• • •

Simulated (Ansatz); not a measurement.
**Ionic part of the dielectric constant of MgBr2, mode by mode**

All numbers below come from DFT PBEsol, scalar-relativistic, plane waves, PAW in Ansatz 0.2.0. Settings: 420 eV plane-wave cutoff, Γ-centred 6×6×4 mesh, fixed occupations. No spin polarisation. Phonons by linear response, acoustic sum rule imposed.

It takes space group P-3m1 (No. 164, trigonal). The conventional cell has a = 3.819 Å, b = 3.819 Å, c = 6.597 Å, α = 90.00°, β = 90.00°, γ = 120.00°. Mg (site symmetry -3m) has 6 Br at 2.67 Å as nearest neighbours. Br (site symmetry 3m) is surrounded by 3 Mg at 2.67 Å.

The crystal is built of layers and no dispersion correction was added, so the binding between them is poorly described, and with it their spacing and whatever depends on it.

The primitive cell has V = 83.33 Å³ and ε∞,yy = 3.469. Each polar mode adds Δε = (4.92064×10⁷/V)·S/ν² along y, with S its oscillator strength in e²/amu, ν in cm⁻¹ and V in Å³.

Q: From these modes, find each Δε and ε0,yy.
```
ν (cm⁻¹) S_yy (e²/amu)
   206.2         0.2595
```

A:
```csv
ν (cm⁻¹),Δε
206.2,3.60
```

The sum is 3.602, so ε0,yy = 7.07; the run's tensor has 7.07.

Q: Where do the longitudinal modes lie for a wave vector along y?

• • •

_Work order_.
All the lines above are to be copied exactly, with none left out.

_Answer section_.
Simulated (Ansatz); not a measurement.
**Ionic part of the dielectric constant of MgBr2, mode by mode**

All numbers below come from DFT PBEsol, scalar-relativistic, plane waves, PAW in Ansatz 0.2.0. Settings: 420 eV plane-wave cutoff, Γ-centred 6×6×4 mesh, fixed occupations. No spin polarisation. Phonons by linear response, acoustic sum rule imposed.

It takes space group P-3m1 (No. 164, trigonal). The conventional cell has a = 3.819 Å, b = 3.819 Å, c = 6.597 Å, α = 90.00°, β = 90.00°, γ = 120.00°. Mg (site symmetry -3m) has 6 Br at 2.67 Å as nearest neighbours. Br (site symmetry 3m) is surrounded by 3 Mg at 2.67 Å.

The crystal is built of layers and no dispersion correction was added, so the binding between them is poorly described, and with it their spacing and whatever depends on it.

The primitive cell has V = 83.33 Å³ and ε∞,yy = 3.469. Each polar mode adds Δε = (4.92064×10⁷/V)·S/ν² along y, with S its oscillator strength in e²/amu, ν in cm⁻¹ and V in Å³.

Q: From these modes, find each Δε and ε0,yy.
```
ν (cm⁻¹) S_yy (e²/amu)
   206.2         0.2595
```

A:
```csv
ν (cm⁻¹),Δε
206.2,3.60
```

The sum is 3.602, so ε0,yy = 7.07; the run's tensor has 7.07.

Q: Where do the longitudinal modes lie for a wave vector along y?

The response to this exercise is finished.